## ACTIVITY
All entries should be output exactly as they stand.

______

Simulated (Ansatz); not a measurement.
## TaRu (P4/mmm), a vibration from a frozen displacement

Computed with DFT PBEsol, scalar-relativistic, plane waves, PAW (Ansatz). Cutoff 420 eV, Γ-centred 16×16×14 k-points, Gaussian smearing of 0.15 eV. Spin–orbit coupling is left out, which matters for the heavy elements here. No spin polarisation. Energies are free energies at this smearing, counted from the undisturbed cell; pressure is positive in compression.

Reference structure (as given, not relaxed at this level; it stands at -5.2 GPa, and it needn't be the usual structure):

______

## YOUR RESPONSE
Simulated (Ansatz); not a measurement.
## TaRu (P4/mmm), a vibration from a frozen displacement

Computed with DFT PBEsol, scalar-relativistic, plane waves, PAW (Ansatz). Cutoff 420 eV, Γ-centred 16×16×14 k-points, Gaussian smearing of 0.15 eV. Spin–orbit coupling is left out, which matters for the heavy elements here. No spin polarisation. Energies are free energies at this smearing, counted from the undisturbed cell; pressure is positive in compression.

Reference structure (as given, not relaxed at this level; it stands at -5.2 GPa, and it needn't be the usual structure):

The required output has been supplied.